▸ **ACTION ITEM**: Every line of the data below should be printed exactly. Nothing may be dropped.

▸ **SOURCE MATERIAL**:
• • •
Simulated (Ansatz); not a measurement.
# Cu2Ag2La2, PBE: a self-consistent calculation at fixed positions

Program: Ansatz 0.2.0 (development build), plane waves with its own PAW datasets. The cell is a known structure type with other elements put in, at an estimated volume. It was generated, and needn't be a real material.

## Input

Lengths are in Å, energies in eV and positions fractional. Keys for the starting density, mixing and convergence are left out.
• • •

▸ **TASK ANSWER**:
Simulated (Ansatz); not a measurement.
# Cu2Ag2La2, PBE: a self-consistent calculation at fixed positions

Program: Ansatz 0.2.0 (development build), plane waves with its own PAW datasets. The cell is a known structure type with other elements put in, at an estimated volume. It was generated, and needn't be a real material.

## Input

Lengths are in Å, energies in eV and positions fractional. Keys for the starting density, mixing and convergence are left out.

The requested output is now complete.